>>>>>

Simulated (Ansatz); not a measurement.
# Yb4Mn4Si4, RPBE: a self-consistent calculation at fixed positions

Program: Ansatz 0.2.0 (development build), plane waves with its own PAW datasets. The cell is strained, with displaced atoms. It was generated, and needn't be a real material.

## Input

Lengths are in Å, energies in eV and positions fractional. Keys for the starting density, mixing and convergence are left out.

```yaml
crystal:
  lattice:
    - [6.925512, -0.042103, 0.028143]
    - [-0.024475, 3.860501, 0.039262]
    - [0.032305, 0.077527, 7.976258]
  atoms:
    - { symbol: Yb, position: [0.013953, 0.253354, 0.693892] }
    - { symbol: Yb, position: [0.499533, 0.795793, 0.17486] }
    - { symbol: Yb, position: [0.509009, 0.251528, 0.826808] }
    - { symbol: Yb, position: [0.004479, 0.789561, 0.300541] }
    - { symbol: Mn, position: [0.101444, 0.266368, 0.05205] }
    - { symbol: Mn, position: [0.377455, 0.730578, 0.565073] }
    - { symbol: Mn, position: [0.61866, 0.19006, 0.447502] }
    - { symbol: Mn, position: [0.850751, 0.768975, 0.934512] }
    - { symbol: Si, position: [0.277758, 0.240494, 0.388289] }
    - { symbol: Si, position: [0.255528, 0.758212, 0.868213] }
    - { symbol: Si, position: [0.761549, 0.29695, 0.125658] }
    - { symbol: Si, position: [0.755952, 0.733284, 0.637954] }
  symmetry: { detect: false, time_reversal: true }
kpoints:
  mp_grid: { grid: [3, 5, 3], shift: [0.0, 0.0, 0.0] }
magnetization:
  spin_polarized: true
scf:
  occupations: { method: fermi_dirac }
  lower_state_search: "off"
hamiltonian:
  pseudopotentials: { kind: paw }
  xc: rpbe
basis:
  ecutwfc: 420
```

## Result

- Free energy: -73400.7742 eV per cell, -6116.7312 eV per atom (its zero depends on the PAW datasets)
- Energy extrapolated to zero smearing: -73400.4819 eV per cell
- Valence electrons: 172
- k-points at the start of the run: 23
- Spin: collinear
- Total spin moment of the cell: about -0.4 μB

<<<<<

• [WORK ITEM] Set down, exactly as they stand above, the lines starting with the line with "- k-points at the start of the run: 23" and going on through the line with "- Spin: collinear", and no others.

• [WRITTEN RESPONSE]
- k-points at the start of the run: 23
- Spin: collinear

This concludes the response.